ASSIGNMENT:
The records should be restated exactly from their first line through the line with "### What happened in the run?" in it.

▬▬▬▬▬▬
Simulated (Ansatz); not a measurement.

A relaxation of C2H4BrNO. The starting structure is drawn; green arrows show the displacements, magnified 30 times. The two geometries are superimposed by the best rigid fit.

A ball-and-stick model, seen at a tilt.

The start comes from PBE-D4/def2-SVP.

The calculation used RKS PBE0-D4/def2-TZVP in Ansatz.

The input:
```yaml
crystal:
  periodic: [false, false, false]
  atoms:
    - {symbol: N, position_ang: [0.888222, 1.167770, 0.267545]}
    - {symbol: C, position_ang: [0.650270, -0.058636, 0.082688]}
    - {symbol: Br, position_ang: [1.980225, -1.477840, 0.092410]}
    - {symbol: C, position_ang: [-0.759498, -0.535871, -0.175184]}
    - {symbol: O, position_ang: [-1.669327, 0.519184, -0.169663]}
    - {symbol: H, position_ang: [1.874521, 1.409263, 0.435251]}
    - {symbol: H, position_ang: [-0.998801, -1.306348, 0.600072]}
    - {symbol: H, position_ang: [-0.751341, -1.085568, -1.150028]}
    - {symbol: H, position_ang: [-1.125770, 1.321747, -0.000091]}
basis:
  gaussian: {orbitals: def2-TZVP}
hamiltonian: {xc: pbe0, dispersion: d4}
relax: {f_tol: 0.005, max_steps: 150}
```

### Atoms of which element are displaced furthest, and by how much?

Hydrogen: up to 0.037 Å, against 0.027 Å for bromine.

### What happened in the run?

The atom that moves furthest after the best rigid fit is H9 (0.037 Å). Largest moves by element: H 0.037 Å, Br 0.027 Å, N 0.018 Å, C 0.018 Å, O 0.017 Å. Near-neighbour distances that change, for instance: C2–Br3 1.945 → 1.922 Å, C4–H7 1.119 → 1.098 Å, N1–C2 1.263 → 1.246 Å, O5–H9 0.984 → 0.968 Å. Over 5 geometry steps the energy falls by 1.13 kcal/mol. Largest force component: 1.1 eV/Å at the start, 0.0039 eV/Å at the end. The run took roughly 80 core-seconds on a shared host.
▬▬▬▬▬▬

ANSWER SECTION:
Simulated (Ansatz); not a measurement.

A relaxation of C2H4BrNO. The starting structure is drawn; green arrows show the displacements, magnified 30 times. The two geometries are superimposed by the best rigid fit.

A ball-and-stick model, seen at a tilt.

The start comes from PBE-D4/def2-SVP.

The calculation used RKS PBE0-D4/def2-TZVP in Ansatz.

The input:
```yaml
crystal:
  periodic: [false, false, false]
  atoms:
    - {symbol: N, position_ang: [0.888222, 1.167770, 0.267545]}
    - {symbol: C, position_ang: [0.650270, -0.058636, 0.082688]}
    - {symbol: Br, position_ang: [1.980225, -1.477840, 0.092410]}
    - {symbol: C, position_ang: [-0.759498, -0.535871, -0.175184]}
    - {symbol: O, position_ang: [-1.669327, 0.519184, -0.169663]}
    - {symbol: H, position_ang: [1.874521, 1.409263, 0.435251]}
    - {symbol: H, position_ang: [-0.998801, -1.306348, 0.600072]}
    - {symbol: H, position_ang: [-0.751341, -1.085568, -1.150028]}
    - {symbol: H, position_ang: [-1.125770, 1.321747, -0.000091]}
basis:
  gaussian: {orbitals: def2-TZVP}
hamiltonian: {xc: pbe0, dispersion: d4}
relax: {f_tol: 0.005, max_steps: 150}
```

### Atoms of which element are displaced furthest, and by how much?

Hydrogen: up to 0.037 Å, against 0.027 Å for bromine.

### What happened in the run?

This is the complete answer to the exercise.